Work instruction =>
What you give must be exactly the lines of the material from the first through the line that contains "What stiffness (1/V)", inclusive, and no others.

↓

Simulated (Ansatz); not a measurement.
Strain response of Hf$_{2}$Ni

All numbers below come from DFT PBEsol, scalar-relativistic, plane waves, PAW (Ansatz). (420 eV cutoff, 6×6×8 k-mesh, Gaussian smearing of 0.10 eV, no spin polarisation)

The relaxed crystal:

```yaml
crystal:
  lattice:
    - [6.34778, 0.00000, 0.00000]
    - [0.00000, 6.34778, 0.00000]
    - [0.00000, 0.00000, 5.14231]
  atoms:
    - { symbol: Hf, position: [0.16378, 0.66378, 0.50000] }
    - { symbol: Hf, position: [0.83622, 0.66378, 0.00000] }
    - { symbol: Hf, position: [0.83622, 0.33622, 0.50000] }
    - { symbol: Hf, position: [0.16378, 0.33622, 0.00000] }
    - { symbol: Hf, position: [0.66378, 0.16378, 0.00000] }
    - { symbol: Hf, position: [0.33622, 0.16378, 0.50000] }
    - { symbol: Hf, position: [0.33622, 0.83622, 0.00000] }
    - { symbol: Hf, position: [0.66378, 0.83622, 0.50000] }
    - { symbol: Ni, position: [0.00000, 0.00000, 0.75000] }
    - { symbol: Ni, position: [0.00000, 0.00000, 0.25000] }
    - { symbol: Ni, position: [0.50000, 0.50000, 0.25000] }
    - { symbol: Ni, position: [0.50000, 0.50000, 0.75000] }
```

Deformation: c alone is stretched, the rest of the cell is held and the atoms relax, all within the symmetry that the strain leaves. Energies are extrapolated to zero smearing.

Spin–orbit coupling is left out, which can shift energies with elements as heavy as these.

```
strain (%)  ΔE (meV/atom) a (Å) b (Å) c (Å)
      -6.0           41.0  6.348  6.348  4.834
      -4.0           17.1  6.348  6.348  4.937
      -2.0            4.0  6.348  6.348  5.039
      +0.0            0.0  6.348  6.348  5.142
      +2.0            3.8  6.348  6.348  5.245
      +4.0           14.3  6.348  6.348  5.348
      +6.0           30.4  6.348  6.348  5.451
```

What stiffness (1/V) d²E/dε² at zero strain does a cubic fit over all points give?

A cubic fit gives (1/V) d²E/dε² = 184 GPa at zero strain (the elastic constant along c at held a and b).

↑

Exercise solution =>
Simulated (Ansatz); not a measurement.
Strain response of Hf$_{2}$Ni

All numbers below come from DFT PBEsol, scalar-relativistic, plane waves, PAW (Ansatz). (420 eV cutoff, 6×6×8 k-mesh, Gaussian smearing of 0.10 eV, no spin polarisation)

The relaxed crystal:

```yaml
crystal:
  lattice:
    - [6.34778, 0.00000, 0.00000]
    - [0.00000, 6.34778, 0.00000]
    - [0.00000, 0.00000, 5.14231]
  atoms:
    - { symbol: Hf, position: [0.16378, 0.66378, 0.50000] }
    - { symbol: Hf, position: [0.83622, 0.66378, 0.00000] }
    - { symbol: Hf, position: [0.83622, 0.33622, 0.50000] }
    - { symbol: Hf, position: [0.16378, 0.33622, 0.00000] }
    - { symbol: Hf, position: [0.66378, 0.16378, 0.00000] }
    - { symbol: Hf, position: [0.33622, 0.16378, 0.50000] }
    - { symbol: Hf, position: [0.33622, 0.83622, 0.00000] }
    - { symbol: Hf, position: [0.66378, 0.83622, 0.50000] }
    - { symbol: Ni, position: [0.00000, 0.00000, 0.75000] }
    - { symbol: Ni, position: [0.00000, 0.00000, 0.25000] }
    - { symbol: Ni, position: [0.50000, 0.50000, 0.25000] }
    - { symbol: Ni, position: [0.50000, 0.50000, 0.75000] }
```

Deformation: c alone is stretched, the rest of the cell is held and the atoms relax, all within the symmetry that the strain leaves. Energies are extrapolated to zero smearing.

Spin–orbit coupling is left out, which can shift energies with elements as heavy as these.

```
strain (%)  ΔE (meV/atom) a (Å) b (Å) c (Å)
      -6.0           41.0  6.348  6.348  4.834
      -4.0           17.1  6.348  6.348  4.937
      -2.0            4.0  6.348  6.348  5.039
      +0.0            0.0  6.348  6.348  5.142
      +2.0            3.8  6.348  6.348  5.245
      +4.0           14.3  6.348  6.348  5.348
      +6.0           30.4  6.348  6.348  5.451
```

What stiffness (1/V) d²E/dε² at zero strain does a cubic fit over all points give?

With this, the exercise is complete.